DATA SHOWN ▸
========

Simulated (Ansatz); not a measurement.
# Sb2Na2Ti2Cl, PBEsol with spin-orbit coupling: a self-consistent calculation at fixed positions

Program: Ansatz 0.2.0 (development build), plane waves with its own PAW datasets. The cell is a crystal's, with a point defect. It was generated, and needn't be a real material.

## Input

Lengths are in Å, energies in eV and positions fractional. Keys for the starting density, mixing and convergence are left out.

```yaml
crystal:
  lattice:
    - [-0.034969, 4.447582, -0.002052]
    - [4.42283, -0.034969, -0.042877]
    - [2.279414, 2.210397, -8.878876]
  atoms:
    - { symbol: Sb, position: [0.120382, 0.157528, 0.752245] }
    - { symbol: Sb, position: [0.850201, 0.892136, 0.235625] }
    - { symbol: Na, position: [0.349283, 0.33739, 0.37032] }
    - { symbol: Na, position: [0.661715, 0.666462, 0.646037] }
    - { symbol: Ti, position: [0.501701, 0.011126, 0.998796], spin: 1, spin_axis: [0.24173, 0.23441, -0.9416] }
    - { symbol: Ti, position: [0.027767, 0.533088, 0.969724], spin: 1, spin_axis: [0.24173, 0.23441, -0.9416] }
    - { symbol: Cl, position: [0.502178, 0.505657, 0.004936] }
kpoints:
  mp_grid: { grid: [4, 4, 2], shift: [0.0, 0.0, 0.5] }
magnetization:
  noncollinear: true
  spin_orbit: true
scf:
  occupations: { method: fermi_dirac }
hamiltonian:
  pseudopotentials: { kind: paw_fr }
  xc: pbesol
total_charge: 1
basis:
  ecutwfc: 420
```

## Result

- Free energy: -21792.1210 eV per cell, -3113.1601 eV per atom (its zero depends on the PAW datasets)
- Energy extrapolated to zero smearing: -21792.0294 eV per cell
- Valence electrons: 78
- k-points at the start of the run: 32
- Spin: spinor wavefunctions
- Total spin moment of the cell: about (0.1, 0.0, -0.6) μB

========

WORK ORDER ▸ What you write must be the entries restated word for word, from the opening line through the one holding "- Spin: spinor wavefunctions", with nothing else.

WORKED SOLUTION ▸
Simulated (Ansatz); not a measurement.
# Sb2Na2Ti2Cl, PBEsol with spin-orbit coupling: a self-consistent calculation at fixed positions

Program: Ansatz 0.2.0 (development build), plane waves with its own PAW datasets. The cell is a crystal's, with a point defect. It was generated, and needn't be a real material.

## Input

Lengths are in Å, energies in eV and positions fractional. Keys for the starting density, mixing and convergence are left out.

```yaml
crystal:
  lattice:
    - [-0.034969, 4.447582, -0.002052]
    - [4.42283, -0.034969, -0.042877]
    - [2.279414, 2.210397, -8.878876]
  atoms:
    - { symbol: Sb, position: [0.120382, 0.157528, 0.752245] }
    - { symbol: Sb, position: [0.850201, 0.892136, 0.235625] }
    - { symbol: Na, position: [0.349283, 0.33739, 0.37032] }
    - { symbol: Na, position: [0.661715, 0.666462, 0.646037] }
    - { symbol: Ti, position: [0.501701, 0.011126, 0.998796], spin: 1, spin_axis: [0.24173, 0.23441, -0.9416] }
    - { symbol: Ti, position: [0.027767, 0.533088, 0.969724], spin: 1, spin_axis: [0.24173, 0.23441, -0.9416] }
    - { symbol: Cl, position: [0.502178, 0.505657, 0.004936] }
kpoints:
  mp_grid: { grid: [4, 4, 2], shift: [0.0, 0.0, 0.5] }
magnetization:
  noncollinear: true
  spin_orbit: true
scf:
  occupations: { method: fermi_dirac }
hamiltonian:
  pseudopotentials: { kind: paw_fr }
  xc: pbesol
total_charge: 1
basis:
  ecutwfc: 420
```

## Result

- Free energy: -21792.1210 eV per cell, -3113.1601 eV per atom (its zero depends on the PAW datasets)
- Energy extrapolated to zero smearing: -21792.0294 eV per cell
- Valence electrons: 78
- k-points at the start of the run: 32
- Spin: spinor wavefunctions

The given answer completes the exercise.